__Required action__:
Without leaving out a single line, copy the records exactly.

__Extracted data__:
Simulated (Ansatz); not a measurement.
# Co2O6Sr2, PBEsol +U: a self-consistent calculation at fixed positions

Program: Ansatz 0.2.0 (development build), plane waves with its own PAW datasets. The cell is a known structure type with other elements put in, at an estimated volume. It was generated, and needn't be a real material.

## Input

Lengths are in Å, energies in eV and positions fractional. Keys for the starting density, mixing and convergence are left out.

__Answer section__:
Simulated (Ansatz); not a measurement.
# Co2O6Sr2, PBEsol +U: a self-consistent calculation at fixed positions

Program: Ansatz 0.2.0 (development build), plane waves with its own PAW datasets. The cell is a known structure type with other elements put in, at an estimated volume. It was generated, and needn't be a real material.

## Input

Lengths are in Å, energies in eV and positions fractional. Keys for the starting density, mixing and convergence are left out.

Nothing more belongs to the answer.